Work item. Once you have read the data below, set it all down again exactly.

Dataset content.
═══
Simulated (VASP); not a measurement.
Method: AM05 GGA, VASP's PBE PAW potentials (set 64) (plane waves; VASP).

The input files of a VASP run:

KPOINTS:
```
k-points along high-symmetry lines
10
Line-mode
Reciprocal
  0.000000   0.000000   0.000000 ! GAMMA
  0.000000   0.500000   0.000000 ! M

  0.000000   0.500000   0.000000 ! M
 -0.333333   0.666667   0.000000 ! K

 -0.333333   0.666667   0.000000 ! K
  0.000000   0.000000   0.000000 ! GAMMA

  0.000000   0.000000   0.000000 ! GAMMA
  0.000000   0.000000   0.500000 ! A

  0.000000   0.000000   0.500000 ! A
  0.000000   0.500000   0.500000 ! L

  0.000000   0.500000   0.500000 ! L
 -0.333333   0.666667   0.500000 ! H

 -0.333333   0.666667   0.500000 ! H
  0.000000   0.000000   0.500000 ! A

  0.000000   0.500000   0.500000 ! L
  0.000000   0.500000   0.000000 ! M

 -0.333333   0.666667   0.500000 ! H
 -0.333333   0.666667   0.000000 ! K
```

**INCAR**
═══

Response.
Simulated (VASP); not a measurement.
Method: AM05 GGA, VASP's PBE PAW potentials (set 64) (plane waves; VASP).

The input files of a VASP run:

KPOINTS:
```
k-points along high-symmetry lines
10
Line-mode
Reciprocal
  0.000000   0.000000   0.000000 ! GAMMA
  0.000000   0.500000   0.000000 ! M

  0.000000   0.500000   0.000000 ! M
 -0.333333   0.666667   0.000000 ! K

 -0.333333   0.666667   0.000000 ! K
  0.000000   0.000000   0.000000 ! GAMMA

  0.000000   0.000000   0.000000 ! GAMMA
  0.000000   0.000000   0.500000 ! A

  0.000000   0.000000   0.500000 ! A
  0.000000   0.500000   0.500000 ! L

  0.000000   0.500000   0.500000 ! L
 -0.333333   0.666667   0.500000 ! H

 -0.333333   0.666667   0.500000 ! H
  0.000000   0.000000   0.500000 ! A

  0.000000   0.500000   0.500000 ! L
  0.000000   0.500000   0.000000 ! M

 -0.333333   0.666667   0.500000 ! H
 -0.333333   0.666667   0.000000 ! K
```

**INCAR**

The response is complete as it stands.